* Extracted material:

______________________________

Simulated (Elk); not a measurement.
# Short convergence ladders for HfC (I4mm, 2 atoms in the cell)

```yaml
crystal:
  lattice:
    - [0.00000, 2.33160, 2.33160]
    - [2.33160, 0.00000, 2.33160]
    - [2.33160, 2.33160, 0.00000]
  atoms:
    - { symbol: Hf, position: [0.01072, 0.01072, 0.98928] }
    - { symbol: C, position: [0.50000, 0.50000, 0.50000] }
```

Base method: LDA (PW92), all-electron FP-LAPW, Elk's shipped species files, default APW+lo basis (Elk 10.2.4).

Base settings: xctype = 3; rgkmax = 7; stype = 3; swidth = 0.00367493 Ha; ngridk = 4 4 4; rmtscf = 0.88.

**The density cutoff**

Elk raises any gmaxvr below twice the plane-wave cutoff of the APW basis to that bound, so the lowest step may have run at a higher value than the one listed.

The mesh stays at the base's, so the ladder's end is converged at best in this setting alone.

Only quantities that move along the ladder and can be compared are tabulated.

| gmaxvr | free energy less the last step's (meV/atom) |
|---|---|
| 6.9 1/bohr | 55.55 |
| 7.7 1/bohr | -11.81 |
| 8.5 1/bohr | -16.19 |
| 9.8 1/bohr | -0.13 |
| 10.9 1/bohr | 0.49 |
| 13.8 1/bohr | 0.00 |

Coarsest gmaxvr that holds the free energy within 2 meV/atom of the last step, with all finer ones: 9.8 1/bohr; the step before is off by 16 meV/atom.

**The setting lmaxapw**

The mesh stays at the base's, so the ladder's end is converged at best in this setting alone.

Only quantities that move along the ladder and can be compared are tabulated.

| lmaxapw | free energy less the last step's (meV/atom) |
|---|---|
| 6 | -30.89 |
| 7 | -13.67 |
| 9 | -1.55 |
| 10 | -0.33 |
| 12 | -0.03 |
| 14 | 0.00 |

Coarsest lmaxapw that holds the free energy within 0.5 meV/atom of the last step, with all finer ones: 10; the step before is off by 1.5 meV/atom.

______________________________

* Work task:
The reply should consist solely of the lines above from the one that has "1/bohr | 55.55 |" through the one that has "14 | 0.00 |", reproduced exactly.

* Problem solution:
| 6.9 1/bohr | 55.55 |
| 7.7 1/bohr | -11.81 |
| 8.5 1/bohr | -16.19 |
| 9.8 1/bohr | -0.13 |
| 10.9 1/bohr | 0.49 |
| 13.8 1/bohr | 0.00 |

Coarsest gmaxvr that holds the free energy within 2 meV/atom of the last step, with all finer ones: 9.8 1/bohr; the step before is off by 16 meV/atom.

**The setting lmaxapw**

The mesh stays at the base's, so the ladder's end is converged at best in this setting alone.

Only quantities that move along the ladder and can be compared are tabulated.

| lmaxapw | free energy less the last step's (meV/atom) |
|---|---|
| 6 | -30.89 |
| 7 | -13.67 |
| 9 | -1.55 |
| 10 | -0.33 |
| 12 | -0.03 |
| 14 | 0.00 |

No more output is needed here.